* **Action item**
Reproduce the material that follows, please, but only from its first line to the line containing "Cell of 96 host", inclusive.

* **Excerpted records**
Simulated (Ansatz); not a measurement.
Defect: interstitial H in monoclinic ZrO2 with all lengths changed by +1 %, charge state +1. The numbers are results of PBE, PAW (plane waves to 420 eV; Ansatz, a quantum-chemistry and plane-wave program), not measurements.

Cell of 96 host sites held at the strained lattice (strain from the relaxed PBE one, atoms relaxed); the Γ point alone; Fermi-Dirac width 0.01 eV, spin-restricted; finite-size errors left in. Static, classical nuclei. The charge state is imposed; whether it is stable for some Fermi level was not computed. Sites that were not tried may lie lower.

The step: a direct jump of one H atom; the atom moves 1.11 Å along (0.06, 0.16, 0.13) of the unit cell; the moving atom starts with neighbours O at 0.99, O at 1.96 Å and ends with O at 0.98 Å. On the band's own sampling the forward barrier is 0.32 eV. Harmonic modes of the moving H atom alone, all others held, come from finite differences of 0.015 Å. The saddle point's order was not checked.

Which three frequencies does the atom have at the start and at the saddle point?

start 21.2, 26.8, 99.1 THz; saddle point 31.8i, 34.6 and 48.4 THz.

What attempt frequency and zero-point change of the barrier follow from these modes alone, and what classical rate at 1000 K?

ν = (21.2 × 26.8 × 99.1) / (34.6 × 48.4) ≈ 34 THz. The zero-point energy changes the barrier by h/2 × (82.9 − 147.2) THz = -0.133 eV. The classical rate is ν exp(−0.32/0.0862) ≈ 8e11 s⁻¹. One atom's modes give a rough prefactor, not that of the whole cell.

* **Exercise answer**
Simulated (Ansatz); not a measurement.
Defect: interstitial H in monoclinic ZrO2 with all lengths changed by +1 %, charge state +1. The numbers are results of PBE, PAW (plane waves to 420 eV; Ansatz, a quantum-chemistry and plane-wave program), not measurements.

Cell of 96 host sites held at the strained lattice (strain from the relaxed PBE one, atoms relaxed); the Γ point alone; Fermi-Dirac width 0.01 eV, spin-restricted; finite-size errors left in. Static, classical nuclei. The charge state is imposed; whether it is stable for some Fermi level was not computed. Sites that were not tried may lie lower.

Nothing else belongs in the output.